Dataset entries —
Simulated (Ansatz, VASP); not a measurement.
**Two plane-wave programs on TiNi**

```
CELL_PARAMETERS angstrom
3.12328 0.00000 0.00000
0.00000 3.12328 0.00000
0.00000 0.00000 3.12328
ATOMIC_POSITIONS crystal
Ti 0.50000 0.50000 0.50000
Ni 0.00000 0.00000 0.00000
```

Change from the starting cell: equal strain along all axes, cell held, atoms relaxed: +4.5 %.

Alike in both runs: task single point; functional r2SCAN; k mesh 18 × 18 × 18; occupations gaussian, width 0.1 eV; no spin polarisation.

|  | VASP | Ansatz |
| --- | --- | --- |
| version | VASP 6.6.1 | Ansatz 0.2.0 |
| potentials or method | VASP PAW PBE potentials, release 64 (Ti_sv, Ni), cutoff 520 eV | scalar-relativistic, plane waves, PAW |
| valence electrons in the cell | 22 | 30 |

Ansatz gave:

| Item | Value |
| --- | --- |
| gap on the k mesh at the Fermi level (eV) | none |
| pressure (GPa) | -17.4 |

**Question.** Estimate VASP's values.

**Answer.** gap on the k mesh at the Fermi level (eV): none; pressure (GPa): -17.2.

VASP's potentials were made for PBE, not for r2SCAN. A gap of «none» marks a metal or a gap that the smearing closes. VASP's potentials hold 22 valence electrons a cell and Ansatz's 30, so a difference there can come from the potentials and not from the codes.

Requirement —
Each line from the start of the listing through the line with "pressure (GPa): -17.2." is to be restated verbatim, both ends included.

Worked solution —
Simulated (Ansatz, VASP); not a measurement.
**Two plane-wave programs on TiNi**

```
CELL_PARAMETERS angstrom
3.12328 0.00000 0.00000
0.00000 3.12328 0.00000
0.00000 0.00000 3.12328
ATOMIC_POSITIONS crystal
Ti 0.50000 0.50000 0.50000
Ni 0.00000 0.00000 0.00000
```

Change from the starting cell: equal strain along all axes, cell held, atoms relaxed: +4.5 %.

Alike in both runs: task single point; functional r2SCAN; k mesh 18 × 18 × 18; occupations gaussian, width 0.1 eV; no spin polarisation.

|  | VASP | Ansatz |
| --- | --- | --- |
| version | VASP 6.6.1 | Ansatz 0.2.0 |
| potentials or method | VASP PAW PBE potentials, release 64 (Ti_sv, Ni), cutoff 520 eV | scalar-relativistic, plane waves, PAW |
| valence electrons in the cell | 22 | 30 |

Ansatz gave:

| Item | Value |
| --- | --- |
| gap on the k mesh at the Fermi level (eV) | none |
| pressure (GPa) | -17.4 |

**Question.** Estimate VASP's values.

**Answer.** gap on the k mesh at the Fermi level (eV): none; pressure (GPa): -17.2.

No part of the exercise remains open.